EXTRACTED ENTRIES:
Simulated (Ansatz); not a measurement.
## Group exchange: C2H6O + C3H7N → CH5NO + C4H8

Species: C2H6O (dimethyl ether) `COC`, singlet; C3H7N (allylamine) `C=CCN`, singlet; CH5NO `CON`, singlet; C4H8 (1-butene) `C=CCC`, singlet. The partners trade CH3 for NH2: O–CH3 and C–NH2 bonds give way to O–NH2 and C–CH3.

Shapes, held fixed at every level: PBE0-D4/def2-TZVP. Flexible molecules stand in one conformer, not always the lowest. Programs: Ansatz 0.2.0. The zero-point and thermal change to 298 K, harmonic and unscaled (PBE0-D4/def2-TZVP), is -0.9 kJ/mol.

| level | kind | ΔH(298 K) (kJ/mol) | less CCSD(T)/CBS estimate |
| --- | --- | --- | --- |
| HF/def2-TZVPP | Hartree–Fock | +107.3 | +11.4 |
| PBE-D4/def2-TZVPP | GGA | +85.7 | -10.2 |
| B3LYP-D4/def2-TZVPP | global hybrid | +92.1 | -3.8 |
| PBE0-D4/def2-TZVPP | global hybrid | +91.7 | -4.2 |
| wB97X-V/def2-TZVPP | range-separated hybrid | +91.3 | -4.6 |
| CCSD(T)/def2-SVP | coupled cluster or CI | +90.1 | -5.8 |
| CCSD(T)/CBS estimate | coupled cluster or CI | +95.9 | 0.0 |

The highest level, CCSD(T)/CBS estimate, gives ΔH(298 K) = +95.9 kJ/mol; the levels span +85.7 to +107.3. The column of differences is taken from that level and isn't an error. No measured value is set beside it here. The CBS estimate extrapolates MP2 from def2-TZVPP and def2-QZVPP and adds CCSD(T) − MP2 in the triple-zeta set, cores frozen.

WORK INSTRUCTION: Starting at the line with "hybrid | +92.1 | -3.8 |" and ending at the line with "CI | +95.9 | 0.0 |", print each line of the listing above exactly, with no other lines.

PROBLEM SOLUTION:
| B3LYP-D4/def2-TZVPP | global hybrid | +92.1 | -3.8 |
| PBE0-D4/def2-TZVPP | global hybrid | +91.7 | -4.2 |
| wB97X-V/def2-TZVPP | range-separated hybrid | +91.3 | -4.6 |
| CCSD(T)/def2-SVP | coupled cluster or CI | +90.1 | -5.8 |
| CCSD(T)/CBS estimate | coupled cluster or CI | +95.9 | 0.0 |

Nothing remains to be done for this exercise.